#### LISTED RECORDS ####

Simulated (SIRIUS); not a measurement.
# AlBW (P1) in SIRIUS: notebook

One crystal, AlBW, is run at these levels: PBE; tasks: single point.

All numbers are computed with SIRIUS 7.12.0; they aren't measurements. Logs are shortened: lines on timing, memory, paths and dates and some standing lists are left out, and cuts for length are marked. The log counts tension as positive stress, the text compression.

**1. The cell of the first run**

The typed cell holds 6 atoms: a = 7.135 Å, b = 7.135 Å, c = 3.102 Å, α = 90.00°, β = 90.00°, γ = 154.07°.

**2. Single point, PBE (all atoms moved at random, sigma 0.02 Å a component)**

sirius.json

####

* **WORK INSTRUCTION**: Each record must be returned exactly as it is written.

* **EXERCISE RESULT**:
Simulated (SIRIUS); not a measurement.
# AlBW (P1) in SIRIUS: notebook

One crystal, AlBW, is run at these levels: PBE; tasks: single point.

All numbers are computed with SIRIUS 7.12.0; they aren't measurements. Logs are shortened: lines on timing, memory, paths and dates and some standing lists are left out, and cuts for length are marked. The log counts tension as positive stress, the text compression.

**1. The cell of the first run**

The typed cell holds 6 atoms: a = 7.135 Å, b = 7.135 Å, c = 3.102 Å, α = 90.00°, β = 90.00°, γ = 154.07°.

**2. Single point, PBE (all atoms moved at random, sigma 0.02 Å a component)**

sirius.json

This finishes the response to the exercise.